_REQUIRED ACTION_
Give back every record that follows, exactly as written.

_SUPPLIED DATA_
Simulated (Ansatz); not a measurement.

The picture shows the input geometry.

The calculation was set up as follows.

_EXERCISE RESULT_
Simulated (Ansatz); not a measurement.

The picture shows the input geometry.

The calculation was set up as follows.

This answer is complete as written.